■ **Work order**: Set down, character for character, everything in the records below from the line holding "B) Te on a O site, symmetric start" down to the line holding "Solution. A, C", and no other line.

** Opening Input data block **
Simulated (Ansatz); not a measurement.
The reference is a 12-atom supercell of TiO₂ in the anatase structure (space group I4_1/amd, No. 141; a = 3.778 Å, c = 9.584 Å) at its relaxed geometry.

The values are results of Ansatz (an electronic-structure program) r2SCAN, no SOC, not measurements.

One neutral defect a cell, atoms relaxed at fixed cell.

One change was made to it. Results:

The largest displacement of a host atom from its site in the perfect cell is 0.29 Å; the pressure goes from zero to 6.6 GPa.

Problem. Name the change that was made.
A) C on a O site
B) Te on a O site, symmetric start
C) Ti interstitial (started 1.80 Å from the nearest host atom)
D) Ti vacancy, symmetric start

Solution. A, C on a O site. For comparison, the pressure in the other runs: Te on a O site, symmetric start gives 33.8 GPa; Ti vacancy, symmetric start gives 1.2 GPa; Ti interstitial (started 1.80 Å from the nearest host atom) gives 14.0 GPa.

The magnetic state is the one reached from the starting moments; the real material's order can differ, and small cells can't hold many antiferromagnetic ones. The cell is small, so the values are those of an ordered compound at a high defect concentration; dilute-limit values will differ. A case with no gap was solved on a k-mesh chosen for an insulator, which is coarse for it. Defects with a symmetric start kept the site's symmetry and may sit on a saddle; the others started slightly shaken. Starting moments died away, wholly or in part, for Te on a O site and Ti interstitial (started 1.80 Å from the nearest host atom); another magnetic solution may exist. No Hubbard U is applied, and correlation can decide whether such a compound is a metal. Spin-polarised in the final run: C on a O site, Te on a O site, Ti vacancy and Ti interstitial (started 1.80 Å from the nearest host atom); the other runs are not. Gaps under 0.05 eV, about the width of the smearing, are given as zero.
** Closing Input data block **

■ **Your response**:
B) Te on a O site, symmetric start
C) Ti interstitial (started 1.80 Å from the nearest host atom)
D) Ti vacancy, symmetric start

Solution. A, C on a O site. For comparison, the pressure in the other runs: Te on a O site, symmetric start gives 33.8 GPa; Ti vacancy, symmetric start gives 1.2 GPa; Ti interstitial (started 1.80 Å from the nearest host atom) gives 14.0 GPa.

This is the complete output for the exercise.